Please output the lines shown below exactly as they appear.

> [DATA EXCERPTS]
'''

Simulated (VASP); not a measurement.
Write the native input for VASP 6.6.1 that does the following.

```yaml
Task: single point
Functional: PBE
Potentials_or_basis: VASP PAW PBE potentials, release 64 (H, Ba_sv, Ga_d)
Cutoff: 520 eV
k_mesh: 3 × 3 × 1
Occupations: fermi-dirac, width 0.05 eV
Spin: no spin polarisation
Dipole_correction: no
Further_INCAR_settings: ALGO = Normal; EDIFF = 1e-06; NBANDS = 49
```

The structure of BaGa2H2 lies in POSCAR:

'''

> [REPLY]
Simulated (VASP); not a measurement.
Write the native input for VASP 6.6.1 that does the following.

```yaml
Task: single point
Functional: PBE
Potentials_or_basis: VASP PAW PBE potentials, release 64 (H, Ba_sv, Ga_d)
Cutoff: 520 eV
k_mesh: 3 × 3 × 1
Occupations: fermi-dirac, width 0.05 eV
Spin: no spin polarisation
Dipole_correction: no
Further_INCAR_settings: ALGO = Normal; EDIFF = 1e-06; NBANDS = 49
```

The structure of BaGa2H2 lies in POSCAR:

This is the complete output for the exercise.